REQUIREMENT: Copy the lines of the entries exactly, from the opening one to the one holding "Atoms are coloured", and leave out everything after.

INPUT DATA:
--

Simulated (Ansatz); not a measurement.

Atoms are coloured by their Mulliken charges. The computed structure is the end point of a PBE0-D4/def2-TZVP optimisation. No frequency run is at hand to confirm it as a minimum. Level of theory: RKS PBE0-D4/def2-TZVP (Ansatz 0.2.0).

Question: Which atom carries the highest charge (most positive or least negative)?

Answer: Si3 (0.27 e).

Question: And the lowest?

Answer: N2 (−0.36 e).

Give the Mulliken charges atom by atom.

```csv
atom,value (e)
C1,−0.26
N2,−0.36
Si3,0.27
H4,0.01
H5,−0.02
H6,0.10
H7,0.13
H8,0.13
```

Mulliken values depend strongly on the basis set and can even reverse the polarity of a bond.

--

YOUR SOLUTION:
Simulated (Ansatz); not a measurement.

Atoms are coloured by their Mulliken charges. The computed structure is the end point of a PBE0-D4/def2-TZVP optimisation. No frequency run is at hand to confirm it as a minimum. Level of theory: RKS PBE0-D4/def2-TZVP (Ansatz 0.2.0).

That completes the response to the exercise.